**Material supplied**
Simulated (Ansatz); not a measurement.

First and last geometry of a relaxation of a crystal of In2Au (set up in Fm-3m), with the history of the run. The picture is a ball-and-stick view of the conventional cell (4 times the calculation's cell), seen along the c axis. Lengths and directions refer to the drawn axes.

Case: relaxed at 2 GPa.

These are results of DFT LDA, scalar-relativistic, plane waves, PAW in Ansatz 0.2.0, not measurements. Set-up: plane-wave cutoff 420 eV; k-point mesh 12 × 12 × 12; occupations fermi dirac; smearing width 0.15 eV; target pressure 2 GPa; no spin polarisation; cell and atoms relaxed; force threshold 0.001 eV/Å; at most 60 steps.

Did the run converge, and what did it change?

**Work item**
Repeat the listing exactly, keeping every word in place.

**Worked solution**
Simulated (Ansatz); not a measurement.

First and last geometry of a relaxation of a crystal of In2Au (set up in Fm-3m), with the history of the run. The picture is a ball-and-stick view of the conventional cell (4 times the calculation's cell), seen along the c axis. Lengths and directions refer to the drawn axes.

Case: relaxed at 2 GPa.

These are results of DFT LDA, scalar-relativistic, plane waves, PAW in Ansatz 0.2.0, not measurements. Set-up: plane-wave cutoff 420 eV; k-point mesh 12 × 12 × 12; occupations fermi dirac; smearing width 0.15 eV; target pressure 2 GPa; no spin polarisation; cell and atoms relaxed; force threshold 0.001 eV/Å; at most 60 steps.

Did the run converge, and what did it change?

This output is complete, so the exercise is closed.